* _Supplied information_:
• • • • •

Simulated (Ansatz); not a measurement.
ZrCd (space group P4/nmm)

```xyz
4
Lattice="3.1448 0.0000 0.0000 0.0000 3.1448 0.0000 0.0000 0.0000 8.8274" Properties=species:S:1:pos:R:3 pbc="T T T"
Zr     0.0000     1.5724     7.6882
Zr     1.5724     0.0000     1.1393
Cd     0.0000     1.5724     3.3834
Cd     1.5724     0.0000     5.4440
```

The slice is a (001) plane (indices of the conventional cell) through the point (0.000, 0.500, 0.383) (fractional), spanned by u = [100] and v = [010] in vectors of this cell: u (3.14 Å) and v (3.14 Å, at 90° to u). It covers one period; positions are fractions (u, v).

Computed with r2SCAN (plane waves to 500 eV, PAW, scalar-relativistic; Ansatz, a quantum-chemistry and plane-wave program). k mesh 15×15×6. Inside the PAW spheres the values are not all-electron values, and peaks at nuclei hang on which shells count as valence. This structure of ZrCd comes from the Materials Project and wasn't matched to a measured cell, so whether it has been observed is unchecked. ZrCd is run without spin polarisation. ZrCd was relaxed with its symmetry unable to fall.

• • • • •

* _Work task_: Copy only this part of the entries above: the line with "ZrCd (space group P4/nmm)", the line with "The slice is", and the lines between, all exactly as written.

* _Written reply_:
ZrCd (space group P4/nmm)

```xyz
4
Lattice="3.1448 0.0000 0.0000 0.0000 3.1448 0.0000 0.0000 0.0000 8.8274" Properties=species:S:1:pos:R:3 pbc="T T T"
Zr     0.0000     1.5724     7.6882
Zr     1.5724     0.0000     1.1393
Cd     0.0000     1.5724     3.3834
Cd     1.5724     0.0000     5.4440
```

The slice is a (001) plane (indices of the conventional cell) through the point (0.000, 0.500, 0.383) (fractional), spanned by u = [100] and v = [010] in vectors of this cell: u (3.14 Å) and v (3.14 Å, at 90° to u). It covers one period; positions are fractions (u, v).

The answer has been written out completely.